#### LISTED ENTRIES

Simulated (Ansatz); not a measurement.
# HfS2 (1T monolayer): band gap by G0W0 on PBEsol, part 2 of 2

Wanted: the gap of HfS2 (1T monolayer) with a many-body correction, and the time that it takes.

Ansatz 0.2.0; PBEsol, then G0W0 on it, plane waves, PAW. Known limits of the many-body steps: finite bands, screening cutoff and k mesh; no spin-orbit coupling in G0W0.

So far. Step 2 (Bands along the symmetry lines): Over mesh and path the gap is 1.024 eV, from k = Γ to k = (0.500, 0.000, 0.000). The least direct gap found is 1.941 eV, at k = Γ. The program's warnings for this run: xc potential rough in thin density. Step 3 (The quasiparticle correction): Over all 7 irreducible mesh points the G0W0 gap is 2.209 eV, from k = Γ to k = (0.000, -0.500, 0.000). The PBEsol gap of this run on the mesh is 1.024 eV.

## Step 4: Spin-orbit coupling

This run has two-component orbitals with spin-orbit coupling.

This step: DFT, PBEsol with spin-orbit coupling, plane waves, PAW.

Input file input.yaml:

########

A complete, exact copy of the records is what is needed.

• _RESPONSE AREA_
Simulated (Ansatz); not a measurement.
# HfS2 (1T monolayer): band gap by G0W0 on PBEsol, part 2 of 2

Wanted: the gap of HfS2 (1T monolayer) with a many-body correction, and the time that it takes.

Ansatz 0.2.0; PBEsol, then G0W0 on it, plane waves, PAW. Known limits of the many-body steps: finite bands, screening cutoff and k mesh; no spin-orbit coupling in G0W0.

So far. Step 2 (Bands along the symmetry lines): Over mesh and path the gap is 1.024 eV, from k = Γ to k = (0.500, 0.000, 0.000). The least direct gap found is 1.941 eV, at k = Γ. The program's warnings for this run: xc potential rough in thin density. Step 3 (The quasiparticle correction): Over all 7 irreducible mesh points the G0W0 gap is 2.209 eV, from k = Γ to k = (0.000, -0.500, 0.000). The PBEsol gap of this run on the mesh is 1.024 eV.

## Step 4: Spin-orbit coupling

This run has two-component orbitals with spin-orbit coupling.

This step: DFT, PBEsol with spin-orbit coupling, plane waves, PAW.

Input file input.yaml:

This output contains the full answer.